= Beginning of Section =

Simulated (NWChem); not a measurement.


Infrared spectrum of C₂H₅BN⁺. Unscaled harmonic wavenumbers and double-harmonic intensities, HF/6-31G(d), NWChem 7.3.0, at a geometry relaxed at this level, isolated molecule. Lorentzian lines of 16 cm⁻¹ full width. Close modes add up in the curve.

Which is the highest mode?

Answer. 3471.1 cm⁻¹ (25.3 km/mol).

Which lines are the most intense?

= End of Section =

ACTION ITEM:
Please retype all of the material above, keeping it exact.

WRITTEN REPLY:
Simulated (NWChem); not a measurement.


Infrared spectrum of C₂H₅BN⁺. Unscaled harmonic wavenumbers and double-harmonic intensities, HF/6-31G(d), NWChem 7.3.0, at a geometry relaxed at this level, isolated molecule. Lorentzian lines of 16 cm⁻¹ full width. Close modes add up in the curve.

Which is the highest mode?

Answer. 3471.1 cm⁻¹ (25.3 km/mol).

Which lines are the most intense?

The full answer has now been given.